RECORDS SUPPLIED ▸
-.-.-

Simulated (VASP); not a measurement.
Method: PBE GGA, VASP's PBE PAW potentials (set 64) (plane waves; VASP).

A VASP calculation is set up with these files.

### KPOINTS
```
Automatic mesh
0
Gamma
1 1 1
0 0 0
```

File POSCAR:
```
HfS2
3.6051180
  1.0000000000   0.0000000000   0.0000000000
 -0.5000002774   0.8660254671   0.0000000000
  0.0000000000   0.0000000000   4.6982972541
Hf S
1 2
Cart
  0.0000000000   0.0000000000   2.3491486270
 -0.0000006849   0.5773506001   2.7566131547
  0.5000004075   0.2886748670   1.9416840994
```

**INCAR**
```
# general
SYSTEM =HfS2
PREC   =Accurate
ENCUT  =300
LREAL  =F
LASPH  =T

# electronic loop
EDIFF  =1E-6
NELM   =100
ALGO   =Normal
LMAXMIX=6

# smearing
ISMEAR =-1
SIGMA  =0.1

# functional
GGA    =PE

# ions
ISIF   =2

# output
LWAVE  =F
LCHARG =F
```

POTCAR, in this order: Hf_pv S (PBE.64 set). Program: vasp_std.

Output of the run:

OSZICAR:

-.-.-

REQUIREMENT ▸ Look above for the line with "### KPOINTS" and the line with "Output of the". Retype those two lines and every line between them exactly, adding nothing.

EXERCISE ANSWER ▸
### KPOINTS
```
Automatic mesh
0
Gamma
1 1 1
0 0 0
```

File POSCAR:
```
HfS2
3.6051180
  1.0000000000   0.0000000000   0.0000000000
 -0.5000002774   0.8660254671   0.0000000000
  0.0000000000   0.0000000000   4.6982972541
Hf S
1 2
Cart
  0.0000000000   0.0000000000   2.3491486270
 -0.0000006849   0.5773506001   2.7566131547
  0.5000004075   0.2886748670   1.9416840994
```

**INCAR**
```
# general
SYSTEM =HfS2
PREC   =Accurate
ENCUT  =300
LREAL  =F
LASPH  =T

# electronic loop
EDIFF  =1E-6
NELM   =100
ALGO   =Normal
LMAXMIX=6

# smearing
ISMEAR =-1
SIGMA  =0.1

# functional
GGA    =PE

# ions
ISIF   =2

# output
LWAVE  =F
LCHARG =F
```

POTCAR, in this order: Hf_pv S (PBE.64 set). Program: vasp_std.

Output of the run:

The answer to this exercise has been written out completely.